**MATERIAL SUPPLIED:**
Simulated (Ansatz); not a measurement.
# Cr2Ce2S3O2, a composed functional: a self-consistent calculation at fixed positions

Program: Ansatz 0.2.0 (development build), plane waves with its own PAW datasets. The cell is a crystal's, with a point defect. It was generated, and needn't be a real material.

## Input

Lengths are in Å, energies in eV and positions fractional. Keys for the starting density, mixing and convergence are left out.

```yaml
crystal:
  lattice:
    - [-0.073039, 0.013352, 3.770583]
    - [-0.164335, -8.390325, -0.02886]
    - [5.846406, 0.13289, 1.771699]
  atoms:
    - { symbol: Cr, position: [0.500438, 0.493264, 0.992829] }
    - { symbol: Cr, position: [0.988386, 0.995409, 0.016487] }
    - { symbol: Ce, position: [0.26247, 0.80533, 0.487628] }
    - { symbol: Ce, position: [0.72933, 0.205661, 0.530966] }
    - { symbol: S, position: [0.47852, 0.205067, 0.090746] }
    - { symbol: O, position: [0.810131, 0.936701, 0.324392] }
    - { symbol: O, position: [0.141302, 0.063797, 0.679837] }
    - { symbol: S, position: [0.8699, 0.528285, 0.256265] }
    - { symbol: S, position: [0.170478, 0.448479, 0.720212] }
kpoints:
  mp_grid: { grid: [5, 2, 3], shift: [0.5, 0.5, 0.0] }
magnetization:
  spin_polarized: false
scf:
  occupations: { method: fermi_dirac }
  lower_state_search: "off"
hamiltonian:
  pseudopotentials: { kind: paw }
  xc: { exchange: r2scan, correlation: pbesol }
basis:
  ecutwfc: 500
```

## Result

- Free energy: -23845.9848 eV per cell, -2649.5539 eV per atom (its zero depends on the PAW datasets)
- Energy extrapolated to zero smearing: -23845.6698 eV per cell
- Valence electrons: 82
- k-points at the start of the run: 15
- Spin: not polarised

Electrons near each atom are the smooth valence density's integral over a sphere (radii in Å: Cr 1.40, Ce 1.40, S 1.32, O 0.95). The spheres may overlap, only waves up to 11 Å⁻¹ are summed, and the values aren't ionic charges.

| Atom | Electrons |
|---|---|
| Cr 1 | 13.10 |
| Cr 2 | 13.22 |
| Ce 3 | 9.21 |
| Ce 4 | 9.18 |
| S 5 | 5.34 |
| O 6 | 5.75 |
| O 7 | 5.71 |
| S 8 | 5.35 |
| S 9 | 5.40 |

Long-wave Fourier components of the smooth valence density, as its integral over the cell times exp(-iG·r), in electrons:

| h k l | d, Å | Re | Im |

**TASK ITEM:** Here the job is to output the lines from the start of the material through the line with "# Cr2Ce2S3O2, a", inclusive, exactly and with nothing else.

**EXERCISE RESULT:**
Simulated (Ansatz); not a measurement.
# Cr2Ce2S3O2, a composed functional: a self-consistent calculation at fixed positions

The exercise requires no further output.